Action item –
This exercise calls for every record to be set down again, exactly and in full.

Provided records: Begin
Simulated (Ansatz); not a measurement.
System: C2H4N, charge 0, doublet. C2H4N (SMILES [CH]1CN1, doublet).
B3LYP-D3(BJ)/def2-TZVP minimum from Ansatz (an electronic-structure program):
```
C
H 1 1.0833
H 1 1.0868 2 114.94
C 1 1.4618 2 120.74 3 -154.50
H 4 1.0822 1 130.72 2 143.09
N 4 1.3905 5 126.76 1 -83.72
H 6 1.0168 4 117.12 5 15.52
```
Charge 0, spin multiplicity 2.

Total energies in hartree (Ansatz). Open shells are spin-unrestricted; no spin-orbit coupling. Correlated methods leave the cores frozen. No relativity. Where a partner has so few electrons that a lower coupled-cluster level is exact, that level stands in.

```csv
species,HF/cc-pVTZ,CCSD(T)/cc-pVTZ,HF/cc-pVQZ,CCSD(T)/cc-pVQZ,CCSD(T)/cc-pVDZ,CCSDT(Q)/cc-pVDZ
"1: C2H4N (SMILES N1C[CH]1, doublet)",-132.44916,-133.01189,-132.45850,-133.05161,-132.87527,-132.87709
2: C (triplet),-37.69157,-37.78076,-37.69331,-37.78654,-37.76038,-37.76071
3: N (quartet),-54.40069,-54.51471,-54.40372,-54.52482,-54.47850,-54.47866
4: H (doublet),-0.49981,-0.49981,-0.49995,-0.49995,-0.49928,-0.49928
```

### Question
Provided records: End

Exercise result –
Simulated (Ansatz); not a measurement.
System: C2H4N, charge 0, doublet. C2H4N (SMILES [CH]1CN1, doublet).
B3LYP-D3(BJ)/def2-TZVP minimum from Ansatz (an electronic-structure program):
```
C
H 1 1.0833
H 1 1.0868 2 114.94
C 1 1.4618 2 120.74 3 -154.50
H 4 1.0822 1 130.72 2 143.09
N 4 1.3905 5 126.76 1 -83.72
H 6 1.0168 4 117.12 5 15.52
```
Charge 0, spin multiplicity 2.

Total energies in hartree (Ansatz). Open shells are spin-unrestricted; no spin-orbit coupling. Correlated methods leave the cores frozen. No relativity. Where a partner has so few electrons that a lower coupled-cluster level is exact, that level stands in.

```csv
species,HF/cc-pVTZ,CCSD(T)/cc-pVTZ,HF/cc-pVQZ,CCSD(T)/cc-pVQZ,CCSD(T)/cc-pVDZ,CCSDT(Q)/cc-pVDZ
"1: C2H4N (SMILES N1C[CH]1, doublet)",-132.44916,-133.01189,-132.45850,-133.05161,-132.87527,-132.87709
2: C (triplet),-37.69157,-37.78076,-37.69331,-37.78654,-37.76038,-37.76071
3: N (quartet),-54.40069,-54.51471,-54.40372,-54.52482,-54.47850,-54.47866
4: H (doublet),-0.49981,-0.49981,-0.49995,-0.49995,-0.49928,-0.49928
```

### Question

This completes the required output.